--- WORK ORDER ---
Only these lines of the data below are wanted: the one with "10.0 | 0.81 |", the one with "4.99 | 2.92 |", and any lines between them, each repeated exactly.

--- AVAILABLE DATA ---
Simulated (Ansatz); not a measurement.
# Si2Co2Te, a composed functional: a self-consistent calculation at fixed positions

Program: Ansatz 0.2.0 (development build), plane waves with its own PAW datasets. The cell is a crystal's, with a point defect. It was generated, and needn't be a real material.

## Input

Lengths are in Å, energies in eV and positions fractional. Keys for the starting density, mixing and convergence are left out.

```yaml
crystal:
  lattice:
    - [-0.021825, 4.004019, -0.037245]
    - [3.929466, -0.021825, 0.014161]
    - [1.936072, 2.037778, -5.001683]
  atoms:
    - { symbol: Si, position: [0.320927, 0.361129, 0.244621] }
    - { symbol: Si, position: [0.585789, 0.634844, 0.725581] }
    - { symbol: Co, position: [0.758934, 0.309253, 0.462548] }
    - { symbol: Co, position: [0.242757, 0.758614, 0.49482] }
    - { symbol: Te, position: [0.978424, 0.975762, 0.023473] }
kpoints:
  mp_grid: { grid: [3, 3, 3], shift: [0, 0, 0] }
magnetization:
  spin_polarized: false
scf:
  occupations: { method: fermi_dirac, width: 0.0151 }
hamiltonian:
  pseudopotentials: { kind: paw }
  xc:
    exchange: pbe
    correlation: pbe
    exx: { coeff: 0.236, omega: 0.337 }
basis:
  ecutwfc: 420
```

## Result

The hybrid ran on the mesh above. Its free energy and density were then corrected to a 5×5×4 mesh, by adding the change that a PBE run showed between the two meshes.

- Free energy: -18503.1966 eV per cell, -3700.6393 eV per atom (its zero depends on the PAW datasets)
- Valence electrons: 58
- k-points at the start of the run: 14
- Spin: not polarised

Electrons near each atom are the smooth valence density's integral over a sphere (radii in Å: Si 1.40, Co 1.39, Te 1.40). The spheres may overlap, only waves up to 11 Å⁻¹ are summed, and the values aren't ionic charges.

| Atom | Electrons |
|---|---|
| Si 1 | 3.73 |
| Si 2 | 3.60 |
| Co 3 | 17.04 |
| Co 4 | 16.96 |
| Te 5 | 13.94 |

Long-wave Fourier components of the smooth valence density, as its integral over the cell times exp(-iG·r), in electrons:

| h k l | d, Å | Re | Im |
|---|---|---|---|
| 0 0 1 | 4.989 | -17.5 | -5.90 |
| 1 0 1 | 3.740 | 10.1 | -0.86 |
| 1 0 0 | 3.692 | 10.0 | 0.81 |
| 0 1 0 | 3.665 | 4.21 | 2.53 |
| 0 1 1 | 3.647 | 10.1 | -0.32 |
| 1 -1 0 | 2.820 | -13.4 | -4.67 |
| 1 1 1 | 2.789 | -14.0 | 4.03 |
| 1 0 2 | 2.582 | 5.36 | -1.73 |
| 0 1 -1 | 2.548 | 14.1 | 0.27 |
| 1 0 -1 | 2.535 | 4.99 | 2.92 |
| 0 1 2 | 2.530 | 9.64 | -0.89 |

--- TASK SOLUTION ---
| 1 0 0 | 3.692 | 10.0 | 0.81 |
| 0 1 0 | 3.665 | 4.21 | 2.53 |
| 0 1 1 | 3.647 | 10.1 | -0.32 |
| 1 -1 0 | 2.820 | -13.4 | -4.67 |
| 1 1 1 | 2.789 | -14.0 | 4.03 |
| 1 0 2 | 2.582 | 5.36 | -1.73 |
| 0 1 -1 | 2.548 | 14.1 | 0.27 |
| 1 0 -1 | 2.535 | 4.99 | 2.92 |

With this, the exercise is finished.